* _Data listing_
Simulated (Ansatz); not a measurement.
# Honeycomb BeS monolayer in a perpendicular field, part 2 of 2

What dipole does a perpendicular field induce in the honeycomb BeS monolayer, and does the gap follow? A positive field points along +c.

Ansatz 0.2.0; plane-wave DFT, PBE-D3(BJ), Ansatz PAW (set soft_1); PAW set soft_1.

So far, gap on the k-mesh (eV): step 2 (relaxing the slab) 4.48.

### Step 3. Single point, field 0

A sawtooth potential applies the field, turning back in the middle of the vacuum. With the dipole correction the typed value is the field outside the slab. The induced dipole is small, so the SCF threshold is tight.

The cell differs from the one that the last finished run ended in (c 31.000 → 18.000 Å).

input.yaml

* _Task item_
Please give back exactly the lines of this listing beginning at the line with "### Step 3. Single point, field 0" and ending with the line with "The cell differs", both included, and nothing else.

* _Exercise answer_
### Step 3. Single point, field 0

A sawtooth potential applies the field, turning back in the middle of the vacuum. With the dipole correction the typed value is the field outside the slab. The induced dipole is small, so the SCF threshold is tight.

The cell differs from the one that the last finished run ended in (c 31.000 → 18.000 Å).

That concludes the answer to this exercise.